-- STORED DATA --
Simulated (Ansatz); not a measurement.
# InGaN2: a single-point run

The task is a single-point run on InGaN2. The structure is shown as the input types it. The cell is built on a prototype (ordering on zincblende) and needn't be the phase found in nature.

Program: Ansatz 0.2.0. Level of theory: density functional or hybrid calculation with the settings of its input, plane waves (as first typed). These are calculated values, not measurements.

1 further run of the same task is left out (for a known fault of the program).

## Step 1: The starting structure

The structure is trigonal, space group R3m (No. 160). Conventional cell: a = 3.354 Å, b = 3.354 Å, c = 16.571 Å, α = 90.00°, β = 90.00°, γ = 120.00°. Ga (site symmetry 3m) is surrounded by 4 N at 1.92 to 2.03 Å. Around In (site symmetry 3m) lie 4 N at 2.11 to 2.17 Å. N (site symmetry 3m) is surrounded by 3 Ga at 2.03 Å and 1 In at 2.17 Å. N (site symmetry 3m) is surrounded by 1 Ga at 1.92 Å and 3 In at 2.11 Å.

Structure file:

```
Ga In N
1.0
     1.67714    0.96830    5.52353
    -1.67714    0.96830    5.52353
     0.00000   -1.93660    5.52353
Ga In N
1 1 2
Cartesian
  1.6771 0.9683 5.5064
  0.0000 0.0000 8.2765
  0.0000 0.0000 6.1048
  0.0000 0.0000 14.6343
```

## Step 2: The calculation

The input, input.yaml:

-- REQUIREMENT --
Each entry above should be written again exactly.

-- EXERCISE OUTPUT --
Simulated (Ansatz); not a measurement.
# InGaN2: a single-point run

The task is a single-point run on InGaN2. The structure is shown as the input types it. The cell is built on a prototype (ordering on zincblende) and needn't be the phase found in nature.

Program: Ansatz 0.2.0. Level of theory: density functional or hybrid calculation with the settings of its input, plane waves (as first typed). These are calculated values, not measurements.

1 further run of the same task is left out (for a known fault of the program).

## Step 1: The starting structure

The structure is trigonal, space group R3m (No. 160). Conventional cell: a = 3.354 Å, b = 3.354 Å, c = 16.571 Å, α = 90.00°, β = 90.00°, γ = 120.00°. Ga (site symmetry 3m) is surrounded by 4 N at 1.92 to 2.03 Å. Around In (site symmetry 3m) lie 4 N at 2.11 to 2.17 Å. N (site symmetry 3m) is surrounded by 3 Ga at 2.03 Å and 1 In at 2.17 Å. N (site symmetry 3m) is surrounded by 1 Ga at 1.92 Å and 3 In at 2.11 Å.

Structure file:

```
Ga In N
1.0
     1.67714    0.96830    5.52353
    -1.67714    0.96830    5.52353
     0.00000   -1.93660    5.52353
Ga In N
1 1 2
Cartesian
  1.6771 0.9683 5.5064
  0.0000 0.0000 8.2765
  0.0000 0.0000 6.1048
  0.0000 0.0000 14.6343
```

## Step 2: The calculation

The input, input.yaml:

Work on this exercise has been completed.